▸ LISTED RECORDS:
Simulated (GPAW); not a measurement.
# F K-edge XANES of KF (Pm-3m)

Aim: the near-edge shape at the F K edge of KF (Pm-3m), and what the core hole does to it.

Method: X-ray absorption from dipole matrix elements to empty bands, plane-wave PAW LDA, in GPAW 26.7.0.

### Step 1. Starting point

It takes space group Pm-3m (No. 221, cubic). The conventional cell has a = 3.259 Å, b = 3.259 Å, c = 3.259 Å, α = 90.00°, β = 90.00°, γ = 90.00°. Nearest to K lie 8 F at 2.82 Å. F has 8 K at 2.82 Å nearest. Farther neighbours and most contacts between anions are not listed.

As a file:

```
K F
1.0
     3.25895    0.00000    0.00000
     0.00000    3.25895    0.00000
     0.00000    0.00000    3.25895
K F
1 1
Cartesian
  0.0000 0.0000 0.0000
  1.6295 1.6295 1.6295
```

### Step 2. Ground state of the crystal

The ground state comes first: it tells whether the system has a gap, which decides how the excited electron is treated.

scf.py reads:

▸ WORK ORDER:
Copy out all of the data exactly, leaving nothing out.

▸ ANSWER AREA:
Simulated (GPAW); not a measurement.
# F K-edge XANES of KF (Pm-3m)

Aim: the near-edge shape at the F K edge of KF (Pm-3m), and what the core hole does to it.

Method: X-ray absorption from dipole matrix elements to empty bands, plane-wave PAW LDA, in GPAW 26.7.0.

### Step 1. Starting point

It takes space group Pm-3m (No. 221, cubic). The conventional cell has a = 3.259 Å, b = 3.259 Å, c = 3.259 Å, α = 90.00°, β = 90.00°, γ = 90.00°. Nearest to K lie 8 F at 2.82 Å. F has 8 K at 2.82 Å nearest. Farther neighbours and most contacts between anions are not listed.

As a file:

```
K F
1.0
     3.25895    0.00000    0.00000
     0.00000    3.25895    0.00000
     0.00000    0.00000    3.25895
K F
1 1
Cartesian
  0.0000 0.0000 0.0000
  1.6295 1.6295 1.6295
```

### Step 2. Ground state of the crystal

The ground state comes first: it tells whether the system has a gap, which decides how the excited electron is treated.

scf.py reads:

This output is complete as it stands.